Assignment. Stopping right after the line with "The species is", please reproduce the material below exactly from its first line.

>>>>
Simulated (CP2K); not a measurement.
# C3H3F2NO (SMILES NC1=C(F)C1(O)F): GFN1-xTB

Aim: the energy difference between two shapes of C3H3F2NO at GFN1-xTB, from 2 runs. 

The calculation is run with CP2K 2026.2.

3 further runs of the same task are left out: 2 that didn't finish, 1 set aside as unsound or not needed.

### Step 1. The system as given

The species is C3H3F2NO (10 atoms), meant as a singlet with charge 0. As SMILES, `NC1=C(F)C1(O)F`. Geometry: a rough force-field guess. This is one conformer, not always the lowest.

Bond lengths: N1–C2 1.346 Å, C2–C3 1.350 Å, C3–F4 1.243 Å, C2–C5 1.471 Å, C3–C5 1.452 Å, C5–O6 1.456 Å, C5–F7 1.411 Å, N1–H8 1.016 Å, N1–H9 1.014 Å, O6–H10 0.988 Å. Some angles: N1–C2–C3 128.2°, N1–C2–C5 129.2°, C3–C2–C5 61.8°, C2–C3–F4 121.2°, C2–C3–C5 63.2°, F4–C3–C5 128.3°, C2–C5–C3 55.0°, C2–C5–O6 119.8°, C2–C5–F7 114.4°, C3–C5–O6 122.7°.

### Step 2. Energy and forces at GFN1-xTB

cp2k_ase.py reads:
<<<<

Answer area.
Simulated (CP2K); not a measurement.
# C3H3F2NO (SMILES NC1=C(F)C1(O)F): GFN1-xTB

Aim: the energy difference between two shapes of C3H3F2NO at GFN1-xTB, from 2 runs. 

The calculation is run with CP2K 2026.2.

3 further runs of the same task are left out: 2 that didn't finish, 1 set aside as unsound or not needed.

### Step 1. The system as given

The species is C3H3F2NO (10 atoms), meant as a singlet with charge 0. As SMILES, `NC1=C(F)C1(O)F`. Geometry: a rough force-field guess. This is one conformer, not always the lowest.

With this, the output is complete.